Working from the records below, repeat exactly the lines starting at the line that contains "One change: A, CH₇InN₂O" and ending at the line that contains "A: They agree", inclusive.

**Provided data:**

________________________________________

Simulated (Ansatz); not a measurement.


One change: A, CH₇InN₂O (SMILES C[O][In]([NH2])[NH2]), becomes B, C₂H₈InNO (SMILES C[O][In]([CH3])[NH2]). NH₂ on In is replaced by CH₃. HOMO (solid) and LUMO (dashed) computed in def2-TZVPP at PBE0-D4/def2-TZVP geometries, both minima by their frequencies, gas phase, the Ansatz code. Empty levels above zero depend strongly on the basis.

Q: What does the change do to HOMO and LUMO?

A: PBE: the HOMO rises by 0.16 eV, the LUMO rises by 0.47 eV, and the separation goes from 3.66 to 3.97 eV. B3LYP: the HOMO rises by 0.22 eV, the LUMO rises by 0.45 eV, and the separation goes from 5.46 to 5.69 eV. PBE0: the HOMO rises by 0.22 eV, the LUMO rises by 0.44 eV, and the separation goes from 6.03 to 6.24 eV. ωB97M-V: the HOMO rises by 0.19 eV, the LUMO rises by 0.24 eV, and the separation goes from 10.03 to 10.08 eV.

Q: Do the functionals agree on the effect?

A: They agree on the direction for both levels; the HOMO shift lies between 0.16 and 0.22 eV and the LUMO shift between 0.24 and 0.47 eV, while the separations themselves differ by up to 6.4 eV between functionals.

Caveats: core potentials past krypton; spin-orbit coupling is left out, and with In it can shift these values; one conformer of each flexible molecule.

________________________________________

**Answer box:**
One change: A, CH₇InN₂O (SMILES C[O][In]([NH2])[NH2]), becomes B, C₂H₈InNO (SMILES C[O][In]([CH3])[NH2]). NH₂ on In is replaced by CH₃. HOMO (solid) and LUMO (dashed) computed in def2-TZVPP at PBE0-D4/def2-TZVP geometries, both minima by their frequencies, gas phase, the Ansatz code. Empty levels above zero depend strongly on the basis.

Q: What does the change do to HOMO and LUMO?

A: PBE: the HOMO rises by 0.16 eV, the LUMO rises by 0.47 eV, and the separation goes from 3.66 to 3.97 eV. B3LYP: the HOMO rises by 0.22 eV, the LUMO rises by 0.45 eV, and the separation goes from 5.46 to 5.69 eV. PBE0: the HOMO rises by 0.22 eV, the LUMO rises by 0.44 eV, and the separation goes from 6.03 to 6.24 eV. ωB97M-V: the HOMO rises by 0.19 eV, the LUMO rises by 0.24 eV, and the separation goes from 10.03 to 10.08 eV.

Q: Do the functionals agree on the effect?

A: They agree on the direction for both levels; the HOMO shift lies between 0.16 and 0.22 eV and the LUMO shift between 0.24 and 0.47 eV, while the separations themselves differ by up to 6.4 eV between functionals.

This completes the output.